━━ Data under study

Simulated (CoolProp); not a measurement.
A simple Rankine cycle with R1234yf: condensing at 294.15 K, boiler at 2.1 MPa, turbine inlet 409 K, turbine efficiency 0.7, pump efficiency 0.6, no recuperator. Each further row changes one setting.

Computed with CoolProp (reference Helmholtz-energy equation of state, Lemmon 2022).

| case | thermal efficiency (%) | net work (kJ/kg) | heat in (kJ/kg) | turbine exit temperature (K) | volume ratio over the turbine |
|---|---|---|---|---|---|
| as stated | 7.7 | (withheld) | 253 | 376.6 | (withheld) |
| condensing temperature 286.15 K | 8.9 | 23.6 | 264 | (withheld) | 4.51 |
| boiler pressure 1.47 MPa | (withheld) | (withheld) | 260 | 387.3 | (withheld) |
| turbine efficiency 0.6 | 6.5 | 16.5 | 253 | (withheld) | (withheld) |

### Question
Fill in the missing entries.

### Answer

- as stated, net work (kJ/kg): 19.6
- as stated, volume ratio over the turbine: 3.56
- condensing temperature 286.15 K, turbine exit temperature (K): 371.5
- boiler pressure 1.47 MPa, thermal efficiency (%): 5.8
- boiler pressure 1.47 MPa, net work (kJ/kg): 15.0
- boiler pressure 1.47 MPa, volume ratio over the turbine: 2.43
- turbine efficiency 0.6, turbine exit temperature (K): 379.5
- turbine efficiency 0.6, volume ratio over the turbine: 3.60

━━━━

_Assignment:_
Through the line that contains "- turbine efficiency 0.6, turbine", copy the material above exactly, beginning at its first line and including nothing more.

_Written solution:_
Simulated (CoolProp); not a measurement.
A simple Rankine cycle with R1234yf: condensing at 294.15 K, boiler at 2.1 MPa, turbine inlet 409 K, turbine efficiency 0.7, pump efficiency 0.6, no recuperator. Each further row changes one setting.

Computed with CoolProp (reference Helmholtz-energy equation of state, Lemmon 2022).

| case | thermal efficiency (%) | net work (kJ/kg) | heat in (kJ/kg) | turbine exit temperature (K) | volume ratio over the turbine |
|---|---|---|---|---|---|
| as stated | 7.7 | (withheld) | 253 | 376.6 | (withheld) |
| condensing temperature 286.15 K | 8.9 | 23.6 | 264 | (withheld) | 4.51 |
| boiler pressure 1.47 MPa | (withheld) | (withheld) | 260 | 387.3 | (withheld) |
| turbine efficiency 0.6 | 6.5 | 16.5 | 253 | (withheld) | (withheld) |

### Question
Fill in the missing entries.

### Answer

- as stated, net work (kJ/kg): 19.6
- as stated, volume ratio over the turbine: 3.56
- condensing temperature 286.15 K, turbine exit temperature (K): 371.5
- boiler pressure 1.47 MPa, thermal efficiency (%): 5.8
- boiler pressure 1.47 MPa, net work (kJ/kg): 15.0
- boiler pressure 1.47 MPa, volume ratio over the turbine: 2.43
- turbine efficiency 0.6, turbine exit temperature (K): 379.5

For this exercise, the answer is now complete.